Reproduce every line that appears below, precisely and completely.

-------- Exercise data

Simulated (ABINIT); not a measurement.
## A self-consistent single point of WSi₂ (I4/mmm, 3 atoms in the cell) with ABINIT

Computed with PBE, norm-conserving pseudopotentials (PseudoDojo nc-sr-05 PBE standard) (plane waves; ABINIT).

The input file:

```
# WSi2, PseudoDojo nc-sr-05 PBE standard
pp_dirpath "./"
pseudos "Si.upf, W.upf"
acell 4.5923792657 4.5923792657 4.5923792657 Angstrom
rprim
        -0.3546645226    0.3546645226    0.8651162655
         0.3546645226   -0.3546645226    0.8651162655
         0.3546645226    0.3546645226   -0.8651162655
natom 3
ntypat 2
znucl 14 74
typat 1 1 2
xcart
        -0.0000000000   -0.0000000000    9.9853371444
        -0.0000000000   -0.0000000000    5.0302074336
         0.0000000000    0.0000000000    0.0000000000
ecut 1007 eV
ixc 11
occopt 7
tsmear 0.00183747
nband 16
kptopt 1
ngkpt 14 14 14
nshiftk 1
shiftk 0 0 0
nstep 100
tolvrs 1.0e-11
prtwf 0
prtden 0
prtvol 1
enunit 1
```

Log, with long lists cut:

----------------

• Task result
Simulated (ABINIT); not a measurement.
## A self-consistent single point of WSi₂ (I4/mmm, 3 atoms in the cell) with ABINIT

Computed with PBE, norm-conserving pseudopotentials (PseudoDojo nc-sr-05 PBE standard) (plane waves; ABINIT).

The input file:

```
# WSi2, PseudoDojo nc-sr-05 PBE standard
pp_dirpath "./"
pseudos "Si.upf, W.upf"
acell 4.5923792657 4.5923792657 4.5923792657 Angstrom
rprim
        -0.3546645226    0.3546645226    0.8651162655
         0.3546645226   -0.3546645226    0.8651162655
         0.3546645226    0.3546645226   -0.8651162655
natom 3
ntypat 2
znucl 14 74
typat 1 1 2
xcart
        -0.0000000000   -0.0000000000    9.9853371444
        -0.0000000000   -0.0000000000    5.0302074336
         0.0000000000    0.0000000000    0.0000000000
ecut 1007 eV
ixc 11
occopt 7
tsmear 0.00183747
nband 16
kptopt 1
ngkpt 14 14 14
nshiftk 1
shiftk 0 0 0
nstep 100
tolvrs 1.0e-11
prtwf 0
prtden 0
prtvol 1
enunit 1
```

Log, with long lists cut:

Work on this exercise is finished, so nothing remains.